**** Data section ****

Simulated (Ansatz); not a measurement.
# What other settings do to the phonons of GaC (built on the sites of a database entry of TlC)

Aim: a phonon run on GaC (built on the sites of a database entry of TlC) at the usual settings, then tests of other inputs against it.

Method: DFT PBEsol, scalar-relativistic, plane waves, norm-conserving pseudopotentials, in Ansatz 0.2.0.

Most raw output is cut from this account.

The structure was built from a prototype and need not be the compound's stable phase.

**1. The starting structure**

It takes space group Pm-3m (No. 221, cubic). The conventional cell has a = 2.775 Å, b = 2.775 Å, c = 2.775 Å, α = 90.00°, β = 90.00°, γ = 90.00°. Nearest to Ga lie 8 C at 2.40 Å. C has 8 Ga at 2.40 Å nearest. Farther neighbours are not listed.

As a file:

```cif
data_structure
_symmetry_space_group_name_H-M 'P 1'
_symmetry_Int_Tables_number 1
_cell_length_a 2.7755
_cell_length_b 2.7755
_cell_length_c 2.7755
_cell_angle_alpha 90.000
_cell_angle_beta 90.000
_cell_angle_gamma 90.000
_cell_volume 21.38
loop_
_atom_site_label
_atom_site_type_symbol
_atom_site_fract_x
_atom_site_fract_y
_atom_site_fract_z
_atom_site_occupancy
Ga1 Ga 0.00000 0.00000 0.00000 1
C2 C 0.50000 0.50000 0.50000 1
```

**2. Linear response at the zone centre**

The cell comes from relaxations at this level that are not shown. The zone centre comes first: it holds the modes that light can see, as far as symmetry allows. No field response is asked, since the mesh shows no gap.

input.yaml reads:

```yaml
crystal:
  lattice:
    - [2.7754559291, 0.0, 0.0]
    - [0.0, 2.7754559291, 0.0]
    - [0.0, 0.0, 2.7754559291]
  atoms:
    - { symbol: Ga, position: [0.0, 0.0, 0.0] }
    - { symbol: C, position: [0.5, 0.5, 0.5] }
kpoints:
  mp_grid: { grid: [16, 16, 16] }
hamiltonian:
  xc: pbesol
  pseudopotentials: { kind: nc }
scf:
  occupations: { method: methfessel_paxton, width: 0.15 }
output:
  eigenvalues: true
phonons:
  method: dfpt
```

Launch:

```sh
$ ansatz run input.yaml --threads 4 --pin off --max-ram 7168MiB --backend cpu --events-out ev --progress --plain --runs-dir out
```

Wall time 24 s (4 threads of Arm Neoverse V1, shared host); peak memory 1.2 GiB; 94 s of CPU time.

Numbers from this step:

****

Work item:
In the listing above, locate the line with "the zone centre**" and the line with "Wall time 24", then extract exactly those lines and every line between them, and nothing more.

Exercise answer:
**2. Linear response at the zone centre**

The cell comes from relaxations at this level that are not shown. The zone centre comes first: it holds the modes that light can see, as far as symmetry allows. No field response is asked, since the mesh shows no gap.

input.yaml reads:

```yaml
crystal:
  lattice:
    - [2.7754559291, 0.0, 0.0]
    - [0.0, 2.7754559291, 0.0]
    - [0.0, 0.0, 2.7754559291]
  atoms:
    - { symbol: Ga, position: [0.0, 0.0, 0.0] }
    - { symbol: C, position: [0.5, 0.5, 0.5] }
kpoints:
  mp_grid: { grid: [16, 16, 16] }
hamiltonian:
  xc: pbesol
  pseudopotentials: { kind: nc }
scf:
  occupations: { method: methfessel_paxton, width: 0.15 }
output:
  eigenvalues: true
phonons:
  method: dfpt
```

Launch:

```sh
$ ansatz run input.yaml --threads 4 --pin off --max-ram 7168MiB --backend cpu --events-out ev --progress --plain --runs-dir out
```

Wall time 24 s (4 threads of Arm Neoverse V1, shared host); peak memory 1.2 GiB; 94 s of CPU time.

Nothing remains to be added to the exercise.